- **Provided information**:
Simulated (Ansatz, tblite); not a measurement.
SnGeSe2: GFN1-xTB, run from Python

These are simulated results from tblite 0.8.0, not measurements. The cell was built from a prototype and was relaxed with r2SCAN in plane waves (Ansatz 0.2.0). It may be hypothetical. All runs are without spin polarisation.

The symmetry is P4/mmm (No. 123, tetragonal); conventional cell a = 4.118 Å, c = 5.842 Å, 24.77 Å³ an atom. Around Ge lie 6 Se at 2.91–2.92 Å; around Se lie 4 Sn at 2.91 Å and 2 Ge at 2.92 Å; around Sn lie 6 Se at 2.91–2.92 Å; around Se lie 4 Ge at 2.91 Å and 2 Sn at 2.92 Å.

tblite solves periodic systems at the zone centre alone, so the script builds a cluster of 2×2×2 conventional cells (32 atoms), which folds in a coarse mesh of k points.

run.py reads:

- **Work instruction**: Set down exactly the lines of the data above, beginning with the line that has "These are simulated" and ending with the line that has "tblite solves periodic", and no others.

- **Written solution**:
These are simulated results from tblite 0.8.0, not measurements. The cell was built from a prototype and was relaxed with r2SCAN in plane waves (Ansatz 0.2.0). It may be hypothetical. All runs are without spin polarisation.

The symmetry is P4/mmm (No. 123, tetragonal); conventional cell a = 4.118 Å, c = 5.842 Å, 24.77 Å³ an atom. Around Ge lie 6 Se at 2.91–2.92 Å; around Se lie 4 Sn at 2.91 Å and 2 Ge at 2.92 Å; around Sn lie 6 Se at 2.91–2.92 Å; around Se lie 4 Ge at 2.91 Å and 2 Sn at 2.92 Å.

tblite solves periodic systems at the zone centre alone, so the script builds a cluster of 2×2×2 conventional cells (32 atoms), which folds in a coarse mesh of k points.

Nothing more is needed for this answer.